Once you have read the entries below, write them all out again exactly.

+===+
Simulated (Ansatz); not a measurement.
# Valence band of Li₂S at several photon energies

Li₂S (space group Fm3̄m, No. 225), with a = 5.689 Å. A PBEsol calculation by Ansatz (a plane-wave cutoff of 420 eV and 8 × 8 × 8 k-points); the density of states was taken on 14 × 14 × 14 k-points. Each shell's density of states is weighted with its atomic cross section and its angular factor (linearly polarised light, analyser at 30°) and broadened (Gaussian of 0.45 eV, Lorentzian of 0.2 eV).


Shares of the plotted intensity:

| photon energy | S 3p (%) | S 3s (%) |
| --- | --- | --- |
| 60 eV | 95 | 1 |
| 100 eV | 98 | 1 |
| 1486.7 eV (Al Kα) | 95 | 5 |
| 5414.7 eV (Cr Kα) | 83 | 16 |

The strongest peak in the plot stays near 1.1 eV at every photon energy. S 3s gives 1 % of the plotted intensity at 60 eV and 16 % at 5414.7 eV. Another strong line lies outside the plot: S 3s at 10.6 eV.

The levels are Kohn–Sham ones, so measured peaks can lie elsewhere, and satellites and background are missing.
+===+

Exercise solution
Simulated (Ansatz); not a measurement.
# Valence band of Li₂S at several photon energies

Li₂S (space group Fm3̄m, No. 225), with a = 5.689 Å. A PBEsol calculation by Ansatz (a plane-wave cutoff of 420 eV and 8 × 8 × 8 k-points); the density of states was taken on 14 × 14 × 14 k-points. Each shell's density of states is weighted with its atomic cross section and its angular factor (linearly polarised light, analyser at 30°) and broadened (Gaussian of 0.45 eV, Lorentzian of 0.2 eV).


Shares of the plotted intensity:

| photon energy | S 3p (%) | S 3s (%) |
| --- | --- | --- |
| 60 eV | 95 | 1 |
| 100 eV | 98 | 1 |
| 1486.7 eV (Al Kα) | 95 | 5 |
| 5414.7 eV (Cr Kα) | 83 | 16 |

The strongest peak in the plot stays near 1.1 eV at every photon energy. S 3s gives 1 % of the plotted intensity at 60 eV and 16 % at 5414.7 eV. Another strong line lies outside the plot: S 3s at 10.6 eV.

The levels are Kohn–Sham ones, so measured peaks can lie elsewhere, and satellites and background are missing.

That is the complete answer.